== INFORMATION SHOWN ==
>>>>>

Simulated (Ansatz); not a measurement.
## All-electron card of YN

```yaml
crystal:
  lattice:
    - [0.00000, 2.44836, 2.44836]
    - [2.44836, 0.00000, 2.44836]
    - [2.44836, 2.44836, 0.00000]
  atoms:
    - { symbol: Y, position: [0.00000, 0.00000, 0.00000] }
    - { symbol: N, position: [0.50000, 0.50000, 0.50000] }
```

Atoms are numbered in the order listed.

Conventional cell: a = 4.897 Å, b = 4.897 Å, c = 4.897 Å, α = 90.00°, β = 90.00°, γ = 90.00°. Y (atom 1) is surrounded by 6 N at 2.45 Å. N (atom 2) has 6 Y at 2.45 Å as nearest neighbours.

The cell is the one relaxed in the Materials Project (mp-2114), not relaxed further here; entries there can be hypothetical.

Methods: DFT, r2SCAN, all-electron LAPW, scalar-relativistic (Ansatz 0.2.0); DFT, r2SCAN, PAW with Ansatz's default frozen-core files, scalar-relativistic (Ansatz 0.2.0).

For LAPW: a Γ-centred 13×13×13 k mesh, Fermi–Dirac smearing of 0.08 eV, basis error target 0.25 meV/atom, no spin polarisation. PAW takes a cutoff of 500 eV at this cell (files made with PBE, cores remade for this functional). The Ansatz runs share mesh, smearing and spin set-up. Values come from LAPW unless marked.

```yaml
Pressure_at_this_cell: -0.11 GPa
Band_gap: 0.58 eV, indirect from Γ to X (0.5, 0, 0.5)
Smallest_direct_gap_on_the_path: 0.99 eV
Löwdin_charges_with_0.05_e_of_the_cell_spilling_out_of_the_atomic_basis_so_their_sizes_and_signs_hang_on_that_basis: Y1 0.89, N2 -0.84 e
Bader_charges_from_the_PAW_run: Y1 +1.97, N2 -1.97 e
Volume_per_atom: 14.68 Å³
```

<<<<<

== EXERCISE ==
Copy the entries above exactly, but only from the line holding "Atoms are numbered in the order listed." through the line holding "The cell is", both included.

== WRITTEN REPLY ==
Atoms are numbered in the order listed.

Conventional cell: a = 4.897 Å, b = 4.897 Å, c = 4.897 Å, α = 90.00°, β = 90.00°, γ = 90.00°. Y (atom 1) is surrounded by 6 N at 2.45 Å. N (atom 2) has 6 Y at 2.45 Å as nearest neighbours.

The cell is the one relaxed in the Materials Project (mp-2114), not relaxed further here; entries there can be hypothetical.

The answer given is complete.